■ **TASK ITEM**
Nothing in the entries may be dropped: restate them word for word.

*** Begin section ***

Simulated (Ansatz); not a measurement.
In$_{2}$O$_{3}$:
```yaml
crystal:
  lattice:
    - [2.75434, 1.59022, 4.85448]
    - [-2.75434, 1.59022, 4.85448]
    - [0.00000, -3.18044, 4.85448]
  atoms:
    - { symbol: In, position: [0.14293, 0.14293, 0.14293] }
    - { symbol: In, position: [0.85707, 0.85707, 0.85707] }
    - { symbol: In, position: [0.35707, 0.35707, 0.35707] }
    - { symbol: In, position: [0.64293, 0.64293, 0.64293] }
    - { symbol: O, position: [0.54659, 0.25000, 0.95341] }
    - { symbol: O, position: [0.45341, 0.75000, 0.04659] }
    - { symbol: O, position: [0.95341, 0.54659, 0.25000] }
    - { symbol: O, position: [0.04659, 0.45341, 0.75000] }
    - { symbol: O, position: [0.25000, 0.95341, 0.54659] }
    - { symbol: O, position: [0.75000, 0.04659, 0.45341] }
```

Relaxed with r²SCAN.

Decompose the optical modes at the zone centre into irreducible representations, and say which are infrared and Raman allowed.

*** End section ***

■ **RESPONSE AREA**
Simulated (Ansatz); not a measurement.
In$_{2}$O$_{3}$:
```yaml
crystal:
  lattice:
    - [2.75434, 1.59022, 4.85448]
    - [-2.75434, 1.59022, 4.85448]
    - [0.00000, -3.18044, 4.85448]
  atoms:
    - { symbol: In, position: [0.14293, 0.14293, 0.14293] }
    - { symbol: In, position: [0.85707, 0.85707, 0.85707] }
    - { symbol: In, position: [0.35707, 0.35707, 0.35707] }
    - { symbol: In, position: [0.64293, 0.64293, 0.64293] }
    - { symbol: O, position: [0.54659, 0.25000, 0.95341] }
    - { symbol: O, position: [0.45341, 0.75000, 0.04659] }
    - { symbol: O, position: [0.95341, 0.54659, 0.25000] }
    - { symbol: O, position: [0.04659, 0.45341, 0.75000] }
    - { symbol: O, position: [0.25000, 0.95341, 0.54659] }
    - { symbol: O, position: [0.75000, 0.04659, 0.45341] }
```

Relaxed with r²SCAN.

Decompose the optical modes at the zone centre into irreducible representations, and say which are infrared and Raman allowed.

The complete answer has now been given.